ASSIGNED TASK: Your task is to output all the records below, word for word.

____ PROVIDED DATA

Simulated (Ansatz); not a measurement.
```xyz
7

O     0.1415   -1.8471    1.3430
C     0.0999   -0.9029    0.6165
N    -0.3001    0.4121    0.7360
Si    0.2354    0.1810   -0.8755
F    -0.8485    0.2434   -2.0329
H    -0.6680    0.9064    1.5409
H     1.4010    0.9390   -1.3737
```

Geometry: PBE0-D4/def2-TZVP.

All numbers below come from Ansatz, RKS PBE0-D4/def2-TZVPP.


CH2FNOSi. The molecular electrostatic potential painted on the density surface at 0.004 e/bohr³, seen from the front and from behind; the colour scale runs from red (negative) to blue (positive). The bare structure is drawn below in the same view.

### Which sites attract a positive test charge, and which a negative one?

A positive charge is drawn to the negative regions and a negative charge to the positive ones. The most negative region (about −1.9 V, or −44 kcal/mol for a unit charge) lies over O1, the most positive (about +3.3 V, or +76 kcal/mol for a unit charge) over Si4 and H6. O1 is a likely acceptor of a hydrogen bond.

________

EXERCISE OUTPUT:
Simulated (Ansatz); not a measurement.
```xyz
7

O     0.1415   -1.8471    1.3430
C     0.0999   -0.9029    0.6165
N    -0.3001    0.4121    0.7360
Si    0.2354    0.1810   -0.8755
F    -0.8485    0.2434   -2.0329
H    -0.6680    0.9064    1.5409
H     1.4010    0.9390   -1.3737
```

Geometry: PBE0-D4/def2-TZVP.

All numbers below come from Ansatz, RKS PBE0-D4/def2-TZVPP.


CH2FNOSi. The molecular electrostatic potential painted on the density surface at 0.004 e/bohr³, seen from the front and from behind; the colour scale runs from red (negative) to blue (positive). The bare structure is drawn below in the same view.

### Which sites attract a positive test charge, and which a negative one?

A positive charge is drawn to the negative regions and a negative charge to the positive ones. The most negative region (about −1.9 V, or −44 kcal/mol for a unit charge) lies over O1, the most positive (about +3.3 V, or +76 kcal/mol for a unit charge) over Si4 and H6. O1 is a likely acceptor of a hydrogen bond.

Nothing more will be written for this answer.